*Work request*.
Nothing but the lines from the top of the following entries through the line with "An Ansatz (a" should be printed, exactly as they are.

**** Entries provided ****

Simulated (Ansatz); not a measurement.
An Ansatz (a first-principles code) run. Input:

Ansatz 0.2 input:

****

*Task answer*.
Simulated (Ansatz); not a measurement.
An Ansatz (a first-principles code) run. Input:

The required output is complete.